• Brief
Starting at the top line, return each entry word for word.

• Recorded information
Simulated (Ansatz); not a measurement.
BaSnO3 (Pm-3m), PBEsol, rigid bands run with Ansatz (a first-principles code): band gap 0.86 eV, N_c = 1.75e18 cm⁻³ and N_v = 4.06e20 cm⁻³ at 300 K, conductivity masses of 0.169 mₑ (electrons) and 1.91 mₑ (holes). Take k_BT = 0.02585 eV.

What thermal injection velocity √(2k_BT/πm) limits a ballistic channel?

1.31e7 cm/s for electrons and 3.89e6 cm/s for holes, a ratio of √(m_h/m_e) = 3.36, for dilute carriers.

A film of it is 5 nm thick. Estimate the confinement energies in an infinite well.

• Reply
Simulated (Ansatz); not a measurement.
BaSnO3 (Pm-3m), PBEsol, rigid bands run with Ansatz (a first-principles code): band gap 0.86 eV, N_c = 1.75e18 cm⁻³ and N_v = 4.06e20 cm⁻³ at 300 K, conductivity masses of 0.169 mₑ (electrons) and 1.91 mₑ (holes). Take k_BT = 0.02585 eV.

What thermal injection velocity √(2k_BT/πm) limits a ballistic channel?

1.31e7 cm/s for electrons and 3.89e6 cm/s for holes, a ratio of √(m_h/m_e) = 3.36, for dilute carriers.

A film of it is 5 nm thick. Estimate the confinement energies in an infinite well.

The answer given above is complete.